*** Opening of Recorded information ***

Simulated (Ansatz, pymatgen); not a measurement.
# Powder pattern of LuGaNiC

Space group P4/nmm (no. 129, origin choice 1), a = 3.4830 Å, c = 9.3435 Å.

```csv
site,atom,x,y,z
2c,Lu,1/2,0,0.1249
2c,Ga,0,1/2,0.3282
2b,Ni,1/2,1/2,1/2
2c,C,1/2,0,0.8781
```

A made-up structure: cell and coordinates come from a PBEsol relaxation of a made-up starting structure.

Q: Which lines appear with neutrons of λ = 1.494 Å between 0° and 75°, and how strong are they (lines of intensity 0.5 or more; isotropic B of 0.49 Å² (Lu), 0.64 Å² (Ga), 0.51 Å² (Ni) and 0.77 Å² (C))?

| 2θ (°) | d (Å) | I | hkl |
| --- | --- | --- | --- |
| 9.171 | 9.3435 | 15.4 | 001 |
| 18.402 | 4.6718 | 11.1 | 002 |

*** Close of Recorded information ***

=== Work item ===
From the line holding "# Powder pattern of LuGaNiC" to the line holding "A made-up structure: cell", inclusive, restate each line above exactly as written.

=== Expected answer ===
# Powder pattern of LuGaNiC

Space group P4/nmm (no. 129, origin choice 1), a = 3.4830 Å, c = 9.3435 Å.

```csv
site,atom,x,y,z
2c,Lu,1/2,0,0.1249
2c,Ga,0,1/2,0.3282
2b,Ni,1/2,1/2,1/2
2c,C,1/2,0,0.8781
```

A made-up structure: cell and coordinates come from a PBEsol relaxation of a made-up starting structure.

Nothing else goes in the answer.